REQUIRED ACTION —
Using the data below, output the first line and every line after it up to and including the line containing "Source: NASA polynomial", exactly as written and with nothing added.

ENTRIES SHOWN —
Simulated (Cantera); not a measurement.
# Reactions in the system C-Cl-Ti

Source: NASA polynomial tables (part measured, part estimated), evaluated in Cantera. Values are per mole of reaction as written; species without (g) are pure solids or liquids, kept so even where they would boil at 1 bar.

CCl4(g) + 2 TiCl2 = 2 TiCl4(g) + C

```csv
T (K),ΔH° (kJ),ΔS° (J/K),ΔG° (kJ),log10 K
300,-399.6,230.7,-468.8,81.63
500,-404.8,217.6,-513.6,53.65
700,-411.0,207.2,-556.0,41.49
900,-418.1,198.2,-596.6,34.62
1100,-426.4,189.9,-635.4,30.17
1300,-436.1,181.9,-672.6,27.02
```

RESULT —
Simulated (Cantera); not a measurement.
# Reactions in the system C-Cl-Ti

Source: NASA polynomial tables (part measured, part estimated), evaluated in Cantera. Values are per mole of reaction as written; species without (g) are pure solids or liquids, kept so even where they would boil at 1 bar.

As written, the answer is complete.